## ENTRIES SUPPLIED

══════════════════════════════

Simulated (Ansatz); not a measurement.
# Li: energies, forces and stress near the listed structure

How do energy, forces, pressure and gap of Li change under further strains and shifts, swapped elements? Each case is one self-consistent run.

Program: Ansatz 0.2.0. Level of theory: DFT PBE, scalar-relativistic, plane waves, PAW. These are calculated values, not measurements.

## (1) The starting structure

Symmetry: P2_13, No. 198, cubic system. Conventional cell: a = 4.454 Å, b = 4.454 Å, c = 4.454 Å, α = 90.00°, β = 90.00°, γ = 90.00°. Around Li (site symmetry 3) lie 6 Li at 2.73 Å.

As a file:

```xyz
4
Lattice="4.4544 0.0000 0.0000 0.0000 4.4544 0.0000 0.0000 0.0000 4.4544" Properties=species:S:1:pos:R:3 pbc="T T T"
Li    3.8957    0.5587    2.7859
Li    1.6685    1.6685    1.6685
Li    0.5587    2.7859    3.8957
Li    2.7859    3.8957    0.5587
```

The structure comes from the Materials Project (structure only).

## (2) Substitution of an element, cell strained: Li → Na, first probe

══════════════════════════════

## WORK REQUEST
Set down the whole of the material, exactly.

## TASK OUTPUT
Simulated (Ansatz); not a measurement.
# Li: energies, forces and stress near the listed structure

How do energy, forces, pressure and gap of Li change under further strains and shifts, swapped elements? Each case is one self-consistent run.

Program: Ansatz 0.2.0. Level of theory: DFT PBE, scalar-relativistic, plane waves, PAW. These are calculated values, not measurements.

## (1) The starting structure

Symmetry: P2_13, No. 198, cubic system. Conventional cell: a = 4.454 Å, b = 4.454 Å, c = 4.454 Å, α = 90.00°, β = 90.00°, γ = 90.00°. Around Li (site symmetry 3) lie 6 Li at 2.73 Å.

As a file:

```xyz
4
Lattice="4.4544 0.0000 0.0000 0.0000 4.4544 0.0000 0.0000 0.0000 4.4544" Properties=species:S:1:pos:R:3 pbc="T T T"
Li    3.8957    0.5587    2.7859
Li    1.6685    1.6685    1.6685
Li    0.5587    2.7859    3.8957
Li    2.7859    3.8957    0.5587
```

The structure comes from the Materials Project (structure only).

## (2) Substitution of an element, cell strained: Li → Na, first probe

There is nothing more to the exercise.